=== Section Start ===
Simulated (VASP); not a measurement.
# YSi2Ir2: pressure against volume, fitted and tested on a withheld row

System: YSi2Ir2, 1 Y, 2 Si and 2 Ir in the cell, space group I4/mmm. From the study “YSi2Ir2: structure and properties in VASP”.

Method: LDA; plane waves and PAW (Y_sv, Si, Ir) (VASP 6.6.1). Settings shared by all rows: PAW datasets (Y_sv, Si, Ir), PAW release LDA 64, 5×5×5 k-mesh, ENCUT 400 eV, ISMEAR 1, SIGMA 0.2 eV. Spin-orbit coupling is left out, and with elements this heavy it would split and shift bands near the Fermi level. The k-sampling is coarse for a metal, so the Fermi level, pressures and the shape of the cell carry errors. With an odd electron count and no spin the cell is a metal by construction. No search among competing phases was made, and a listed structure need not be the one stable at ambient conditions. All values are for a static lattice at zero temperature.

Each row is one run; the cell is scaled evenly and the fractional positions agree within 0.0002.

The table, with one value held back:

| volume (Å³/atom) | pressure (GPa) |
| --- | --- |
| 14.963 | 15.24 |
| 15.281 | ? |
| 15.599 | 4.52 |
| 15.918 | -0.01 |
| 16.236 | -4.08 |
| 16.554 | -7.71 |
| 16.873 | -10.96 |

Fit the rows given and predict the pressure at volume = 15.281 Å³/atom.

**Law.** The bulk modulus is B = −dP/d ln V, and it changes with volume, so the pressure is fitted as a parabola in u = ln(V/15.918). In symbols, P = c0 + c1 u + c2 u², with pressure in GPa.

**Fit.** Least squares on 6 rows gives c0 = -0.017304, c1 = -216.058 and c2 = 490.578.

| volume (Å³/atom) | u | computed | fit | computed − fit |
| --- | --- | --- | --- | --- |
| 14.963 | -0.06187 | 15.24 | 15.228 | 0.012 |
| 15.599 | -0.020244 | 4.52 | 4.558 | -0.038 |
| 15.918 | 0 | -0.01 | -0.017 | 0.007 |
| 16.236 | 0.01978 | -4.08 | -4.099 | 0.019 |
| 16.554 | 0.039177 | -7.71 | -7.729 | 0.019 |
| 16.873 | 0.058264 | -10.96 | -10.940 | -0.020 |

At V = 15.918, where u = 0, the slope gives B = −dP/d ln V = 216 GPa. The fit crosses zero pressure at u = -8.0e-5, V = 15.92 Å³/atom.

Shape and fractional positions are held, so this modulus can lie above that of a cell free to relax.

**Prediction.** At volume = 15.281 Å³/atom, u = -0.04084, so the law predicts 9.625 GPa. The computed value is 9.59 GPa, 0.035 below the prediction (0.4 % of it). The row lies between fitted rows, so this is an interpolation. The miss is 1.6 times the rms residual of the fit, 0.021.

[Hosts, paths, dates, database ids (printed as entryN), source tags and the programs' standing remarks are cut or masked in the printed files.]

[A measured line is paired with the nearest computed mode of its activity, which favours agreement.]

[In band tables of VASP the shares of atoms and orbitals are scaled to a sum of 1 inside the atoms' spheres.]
=== Section End ===

[WORK INSTRUCTION] Begin with the first line of the listing and copy exactly through the line that contains "System: YSi2Ir2, 1", please, keeping both ends and leaving out everything after.

[TASK RESULT]
Simulated (VASP); not a measurement.
# YSi2Ir2: pressure against volume, fitted and tested on a withheld row

System: YSi2Ir2, 1 Y, 2 Si and 2 Ir in the cell, space group I4/mmm. From the study “YSi2Ir2: structure and properties in VASP”.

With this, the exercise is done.